→ **Dataset**
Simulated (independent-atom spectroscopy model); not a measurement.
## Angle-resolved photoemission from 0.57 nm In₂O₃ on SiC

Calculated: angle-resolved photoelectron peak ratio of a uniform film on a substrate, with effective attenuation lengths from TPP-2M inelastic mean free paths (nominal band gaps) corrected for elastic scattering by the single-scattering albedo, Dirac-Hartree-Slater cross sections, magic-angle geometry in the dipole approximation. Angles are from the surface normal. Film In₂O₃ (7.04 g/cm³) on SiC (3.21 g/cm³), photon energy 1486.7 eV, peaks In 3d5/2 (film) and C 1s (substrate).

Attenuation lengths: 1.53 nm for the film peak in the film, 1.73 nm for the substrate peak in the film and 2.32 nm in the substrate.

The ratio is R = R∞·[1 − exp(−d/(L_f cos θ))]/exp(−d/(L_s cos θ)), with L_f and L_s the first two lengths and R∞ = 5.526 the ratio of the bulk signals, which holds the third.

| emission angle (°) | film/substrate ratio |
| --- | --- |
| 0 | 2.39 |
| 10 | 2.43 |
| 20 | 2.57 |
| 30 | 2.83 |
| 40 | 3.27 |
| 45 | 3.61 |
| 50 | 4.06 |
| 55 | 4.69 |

→ **Assigned task**
Out of the data above, set down the lines from the one with "20 | 2.57 |" to the one with "50 | 4.06 |", both included, exactly as written and with no additions.

→ **Your response**
| 20 | 2.57 |
| 30 | 2.83 |
| 40 | 3.27 |
| 45 | 3.61 |
| 50 | 4.06 |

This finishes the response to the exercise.